• _Listed records_
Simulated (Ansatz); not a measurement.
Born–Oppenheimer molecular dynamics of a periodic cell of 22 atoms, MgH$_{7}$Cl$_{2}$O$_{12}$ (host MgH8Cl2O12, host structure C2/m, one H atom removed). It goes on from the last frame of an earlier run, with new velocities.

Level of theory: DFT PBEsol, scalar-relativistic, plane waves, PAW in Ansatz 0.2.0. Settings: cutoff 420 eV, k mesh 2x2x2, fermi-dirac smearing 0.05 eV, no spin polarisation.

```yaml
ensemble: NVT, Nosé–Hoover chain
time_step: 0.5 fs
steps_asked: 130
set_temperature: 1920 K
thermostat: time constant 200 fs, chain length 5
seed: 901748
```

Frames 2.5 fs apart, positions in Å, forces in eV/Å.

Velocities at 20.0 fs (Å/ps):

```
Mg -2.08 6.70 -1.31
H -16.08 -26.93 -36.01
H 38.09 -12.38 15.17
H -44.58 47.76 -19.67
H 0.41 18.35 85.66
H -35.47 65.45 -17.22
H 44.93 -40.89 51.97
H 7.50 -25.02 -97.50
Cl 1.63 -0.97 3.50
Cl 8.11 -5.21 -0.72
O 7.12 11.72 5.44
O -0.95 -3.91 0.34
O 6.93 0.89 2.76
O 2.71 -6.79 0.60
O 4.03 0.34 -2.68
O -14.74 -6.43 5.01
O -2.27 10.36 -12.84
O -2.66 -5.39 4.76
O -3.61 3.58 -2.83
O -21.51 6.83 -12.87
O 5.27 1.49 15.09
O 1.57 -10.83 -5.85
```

• _Assigned task_
Starting at the first line of the listing, retype every line up to and including the one with "Born–Oppenheimer molecular dynamics".

• _Your solution_
Simulated (Ansatz); not a measurement.
Born–Oppenheimer molecular dynamics of a periodic cell of 22 atoms, MgH$_{7}$Cl$_{2}$O$_{12}$ (host MgH8Cl2O12, host structure C2/m, one H atom removed). It goes on from the last frame of an earlier run, with new velocities.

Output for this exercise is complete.